=== MATERIAL SHOWN ===
════
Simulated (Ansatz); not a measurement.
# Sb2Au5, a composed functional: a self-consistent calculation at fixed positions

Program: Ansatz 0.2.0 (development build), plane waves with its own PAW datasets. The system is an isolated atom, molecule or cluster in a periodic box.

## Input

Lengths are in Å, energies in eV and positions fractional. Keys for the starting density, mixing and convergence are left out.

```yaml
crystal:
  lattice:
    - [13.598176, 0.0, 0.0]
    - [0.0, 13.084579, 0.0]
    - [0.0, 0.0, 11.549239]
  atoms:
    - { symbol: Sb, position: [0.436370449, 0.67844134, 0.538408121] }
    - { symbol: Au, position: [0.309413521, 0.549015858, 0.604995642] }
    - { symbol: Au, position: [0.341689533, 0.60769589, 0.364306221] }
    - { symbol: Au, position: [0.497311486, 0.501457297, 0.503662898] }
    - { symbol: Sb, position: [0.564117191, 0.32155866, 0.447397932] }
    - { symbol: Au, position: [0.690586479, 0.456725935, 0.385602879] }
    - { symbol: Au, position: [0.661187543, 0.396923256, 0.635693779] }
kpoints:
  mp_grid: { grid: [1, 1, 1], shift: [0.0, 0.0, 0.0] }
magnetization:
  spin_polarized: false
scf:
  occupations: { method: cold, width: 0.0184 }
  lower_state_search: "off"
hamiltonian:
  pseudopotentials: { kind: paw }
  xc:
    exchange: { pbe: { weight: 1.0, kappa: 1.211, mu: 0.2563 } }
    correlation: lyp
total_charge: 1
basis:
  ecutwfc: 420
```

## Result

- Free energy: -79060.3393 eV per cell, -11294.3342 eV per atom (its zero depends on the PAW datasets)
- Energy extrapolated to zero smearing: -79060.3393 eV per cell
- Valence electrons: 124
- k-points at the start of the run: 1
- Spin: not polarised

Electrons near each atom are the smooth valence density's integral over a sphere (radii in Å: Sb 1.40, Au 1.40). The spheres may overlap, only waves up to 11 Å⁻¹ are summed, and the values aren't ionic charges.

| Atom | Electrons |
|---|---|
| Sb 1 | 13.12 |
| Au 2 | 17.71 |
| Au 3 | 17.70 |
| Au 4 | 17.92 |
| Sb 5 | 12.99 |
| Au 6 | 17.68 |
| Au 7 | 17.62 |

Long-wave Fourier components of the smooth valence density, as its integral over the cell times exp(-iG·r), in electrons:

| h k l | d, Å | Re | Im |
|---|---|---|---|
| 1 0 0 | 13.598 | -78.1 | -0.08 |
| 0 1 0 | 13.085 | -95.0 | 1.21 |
════

=== WORK INSTRUCTION ===
Using the data above, restate word for word the lines from its opening line through the line that contains "- Free energy: -79060.3393", and no more.

=== ANSWER SECTION ===
Simulated (Ansatz); not a measurement.
# Sb2Au5, a composed functional: a self-consistent calculation at fixed positions

Program: Ansatz 0.2.0 (development build), plane waves with its own PAW datasets. The system is an isolated atom, molecule or cluster in a periodic box.

## Input

Lengths are in Å, energies in eV and positions fractional. Keys for the starting density, mixing and convergence are left out.

```yaml
crystal:
  lattice:
    - [13.598176, 0.0, 0.0]
    - [0.0, 13.084579, 0.0]
    - [0.0, 0.0, 11.549239]
  atoms:
    - { symbol: Sb, position: [0.436370449, 0.67844134, 0.538408121] }
    - { symbol: Au, position: [0.309413521, 0.549015858, 0.604995642] }
    - { symbol: Au, position: [0.341689533, 0.60769589, 0.364306221] }
    - { symbol: Au, position: [0.497311486, 0.501457297, 0.503662898] }
    - { symbol: Sb, position: [0.564117191, 0.32155866, 0.447397932] }
    - { symbol: Au, position: [0.690586479, 0.456725935, 0.385602879] }
    - { symbol: Au, position: [0.661187543, 0.396923256, 0.635693779] }
kpoints:
  mp_grid: { grid: [1, 1, 1], shift: [0.0, 0.0, 0.0] }
magnetization:
  spin_polarized: false
scf:
  occupations: { method: cold, width: 0.0184 }
  lower_state_search: "off"
hamiltonian:
  pseudopotentials: { kind: paw }
  xc:
    exchange: { pbe: { weight: 1.0, kappa: 1.211, mu: 0.2563 } }
    correlation: lyp
total_charge: 1
basis:
  ecutwfc: 420
```

## Result

- Free energy: -79060.3393 eV per cell, -11294.3342 eV per atom (its zero depends on the PAW datasets)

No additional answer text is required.